─── Available data ───

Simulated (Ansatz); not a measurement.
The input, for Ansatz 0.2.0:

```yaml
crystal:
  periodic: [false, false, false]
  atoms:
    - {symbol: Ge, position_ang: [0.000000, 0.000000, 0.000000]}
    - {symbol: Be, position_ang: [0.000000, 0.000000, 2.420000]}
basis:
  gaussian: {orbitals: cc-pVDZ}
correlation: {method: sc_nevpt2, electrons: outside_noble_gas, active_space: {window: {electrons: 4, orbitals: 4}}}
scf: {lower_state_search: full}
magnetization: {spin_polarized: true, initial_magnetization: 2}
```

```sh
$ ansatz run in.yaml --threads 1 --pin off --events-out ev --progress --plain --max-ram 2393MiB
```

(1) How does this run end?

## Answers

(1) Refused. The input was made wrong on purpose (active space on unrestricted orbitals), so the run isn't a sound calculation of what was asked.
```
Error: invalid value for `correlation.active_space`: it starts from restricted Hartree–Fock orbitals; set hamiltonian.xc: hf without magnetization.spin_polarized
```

───

Where the line with "(1) How does this run end?" ends, your copy should end too; please return exactly the lines from the first line of the data through it.

Simulated (Ansatz); not a measurement.
The input, for Ansatz 0.2.0:

```yaml
crystal:
  periodic: [false, false, false]
  atoms:
    - {symbol: Ge, position_ang: [0.000000, 0.000000, 0.000000]}
    - {symbol: Be, position_ang: [0.000000, 0.000000, 2.420000]}
basis:
  gaussian: {orbitals: cc-pVDZ}
correlation: {method: sc_nevpt2, electrons: outside_noble_gas, active_space: {window: {electrons: 4, orbitals: 4}}}
scf: {lower_state_search: full}
magnetization: {spin_polarized: true, initial_magnetization: 2}
```

```sh
$ ansatz run in.yaml --threads 1 --pin off --events-out ev --progress --plain --max-ram 2393MiB
```

(1) How does this run end?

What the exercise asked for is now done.